■ **Record set**:
--

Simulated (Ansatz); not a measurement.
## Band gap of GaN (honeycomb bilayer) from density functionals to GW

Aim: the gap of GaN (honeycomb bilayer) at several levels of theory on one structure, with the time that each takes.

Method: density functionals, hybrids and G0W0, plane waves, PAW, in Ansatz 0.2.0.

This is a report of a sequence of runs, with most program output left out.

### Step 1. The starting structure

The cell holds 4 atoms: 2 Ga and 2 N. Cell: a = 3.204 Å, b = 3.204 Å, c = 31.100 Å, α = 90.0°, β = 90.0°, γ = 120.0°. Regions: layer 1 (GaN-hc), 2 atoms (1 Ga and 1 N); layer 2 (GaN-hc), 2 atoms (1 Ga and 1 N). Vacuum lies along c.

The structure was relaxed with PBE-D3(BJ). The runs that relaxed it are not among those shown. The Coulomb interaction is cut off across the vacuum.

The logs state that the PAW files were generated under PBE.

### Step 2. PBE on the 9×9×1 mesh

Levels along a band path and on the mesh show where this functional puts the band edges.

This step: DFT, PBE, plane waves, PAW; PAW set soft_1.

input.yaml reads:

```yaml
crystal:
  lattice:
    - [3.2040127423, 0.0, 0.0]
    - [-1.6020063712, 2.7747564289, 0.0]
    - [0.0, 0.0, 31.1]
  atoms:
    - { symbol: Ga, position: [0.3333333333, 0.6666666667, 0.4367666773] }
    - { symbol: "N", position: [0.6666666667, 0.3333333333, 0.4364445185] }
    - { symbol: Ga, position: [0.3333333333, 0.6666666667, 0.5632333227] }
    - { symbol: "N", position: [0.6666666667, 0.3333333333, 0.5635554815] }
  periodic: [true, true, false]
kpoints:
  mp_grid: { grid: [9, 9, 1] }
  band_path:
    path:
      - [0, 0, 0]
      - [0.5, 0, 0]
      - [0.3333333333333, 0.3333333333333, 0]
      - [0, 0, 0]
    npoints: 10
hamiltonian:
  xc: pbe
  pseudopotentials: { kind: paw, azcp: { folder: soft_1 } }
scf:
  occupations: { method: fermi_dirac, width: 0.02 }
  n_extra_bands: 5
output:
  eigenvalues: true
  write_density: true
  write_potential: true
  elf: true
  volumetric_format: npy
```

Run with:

--

Using the data above, repeat exactly the lines that begin at the line with "### Step 1. The starting structure" and end at the line with "The cell holds", both ends included.

### Step 1. The starting structure

The cell holds 4 atoms: 2 Ga and 2 N. Cell: a = 3.204 Å, b = 3.204 Å, c = 31.100 Å, α = 90.0°, β = 90.0°, γ = 120.0°. Regions: layer 1 (GaN-hc), 2 atoms (1 Ga and 1 N); layer 2 (GaN-hc), 2 atoms (1 Ga and 1 N). Vacuum lies along c.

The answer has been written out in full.